(WORK ITEM):
What are the lines of the listing below, word for word, from the first down to the one that contains "SnIr in the"?

*** Opening of LISTED ENTRIES ***
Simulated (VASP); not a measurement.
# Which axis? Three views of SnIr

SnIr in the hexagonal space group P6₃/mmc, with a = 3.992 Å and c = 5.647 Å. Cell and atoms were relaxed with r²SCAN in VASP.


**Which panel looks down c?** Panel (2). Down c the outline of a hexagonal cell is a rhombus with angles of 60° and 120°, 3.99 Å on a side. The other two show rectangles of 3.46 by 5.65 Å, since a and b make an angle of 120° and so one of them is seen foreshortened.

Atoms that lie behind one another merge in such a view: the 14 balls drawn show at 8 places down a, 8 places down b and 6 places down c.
*** Close of LISTED ENTRIES ***

(RESPONSE):
Simulated (VASP); not a measurement.
# Which axis? Three views of SnIr

SnIr in the hexagonal space group P6₃/mmc, with a = 3.992 Å and c = 5.647 Å. Cell and atoms were relaxed with r²SCAN in VASP.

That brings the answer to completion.